:: PROVIDED MATERIAL ::

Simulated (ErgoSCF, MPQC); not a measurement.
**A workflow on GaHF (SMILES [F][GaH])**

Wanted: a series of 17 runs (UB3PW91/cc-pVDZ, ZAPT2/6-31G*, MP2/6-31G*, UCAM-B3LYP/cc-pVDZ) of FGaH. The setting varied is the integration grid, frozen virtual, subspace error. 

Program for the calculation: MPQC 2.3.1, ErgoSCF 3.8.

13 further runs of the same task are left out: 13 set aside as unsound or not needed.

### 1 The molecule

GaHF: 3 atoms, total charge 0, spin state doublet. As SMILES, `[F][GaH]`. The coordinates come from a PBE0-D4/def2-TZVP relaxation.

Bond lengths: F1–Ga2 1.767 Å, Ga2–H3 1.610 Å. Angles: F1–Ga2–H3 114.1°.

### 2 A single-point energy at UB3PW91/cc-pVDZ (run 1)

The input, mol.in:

:::

» **EXERCISE**
Reproduce verbatim the lines above, from the line with "### 1 The molecule" through the line with "### 2 A single-point".

» **RESULT**
### 1 The molecule

GaHF: 3 atoms, total charge 0, spin state doublet. As SMILES, `[F][GaH]`. The coordinates come from a PBE0-D4/def2-TZVP relaxation.

Bond lengths: F1–Ga2 1.767 Å, Ga2–H3 1.610 Å. Angles: F1–Ga2–H3 114.1°.

### 2 A single-point energy at UB3PW91/cc-pVDZ (run 1)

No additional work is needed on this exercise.